REQUIREMENT - Will you quote precisely the lines that run from the top of the material below to the line containing "spin, charge -1**", both ends included?

DATA LISTING -
_ _ _ _ _

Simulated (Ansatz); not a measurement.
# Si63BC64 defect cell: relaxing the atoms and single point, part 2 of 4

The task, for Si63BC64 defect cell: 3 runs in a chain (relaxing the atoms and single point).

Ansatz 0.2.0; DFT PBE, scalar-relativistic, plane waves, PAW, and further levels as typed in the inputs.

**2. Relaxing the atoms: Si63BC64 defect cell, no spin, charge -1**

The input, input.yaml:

_ _ _ _ _

ANSWER BOX -
Simulated (Ansatz); not a measurement.
# Si63BC64 defect cell: relaxing the atoms and single point, part 2 of 4

The task, for Si63BC64 defect cell: 3 runs in a chain (relaxing the atoms and single point).

Ansatz 0.2.0; DFT PBE, scalar-relativistic, plane waves, PAW, and further levels as typed in the inputs.

**2. Relaxing the atoms: Si63BC64 defect cell, no spin, charge -1**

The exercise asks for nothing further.